__TASK ITEM__
Output each entry verbatim.

### GIVEN RECORDS ###

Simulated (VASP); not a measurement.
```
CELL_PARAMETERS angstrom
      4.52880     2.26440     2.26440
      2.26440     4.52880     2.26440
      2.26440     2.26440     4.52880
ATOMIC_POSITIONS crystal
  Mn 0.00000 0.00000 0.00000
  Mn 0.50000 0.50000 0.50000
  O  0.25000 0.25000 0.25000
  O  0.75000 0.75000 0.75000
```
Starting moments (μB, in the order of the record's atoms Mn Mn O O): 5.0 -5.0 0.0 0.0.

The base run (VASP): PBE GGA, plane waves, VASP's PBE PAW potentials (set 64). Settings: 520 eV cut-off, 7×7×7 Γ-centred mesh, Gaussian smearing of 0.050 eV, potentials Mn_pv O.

###

__REPLY__
Simulated (VASP); not a measurement.
```
CELL_PARAMETERS angstrom
      4.52880     2.26440     2.26440
      2.26440     4.52880     2.26440
      2.26440     2.26440     4.52880
ATOMIC_POSITIONS crystal
  Mn 0.00000 0.00000 0.00000
  Mn 0.50000 0.50000 0.50000
  O  0.25000 0.25000 0.25000
  O  0.75000 0.75000 0.75000
```
Starting moments (μB, in the order of the record's atoms Mn Mn O O): 5.0 -5.0 0.0 0.0.

The base run (VASP): PBE GGA, plane waves, VASP's PBE PAW potentials (set 64). Settings: 520 eV cut-off, 7×7×7 Γ-centred mesh, Gaussian smearing of 0.050 eV, potentials Mn_pv O.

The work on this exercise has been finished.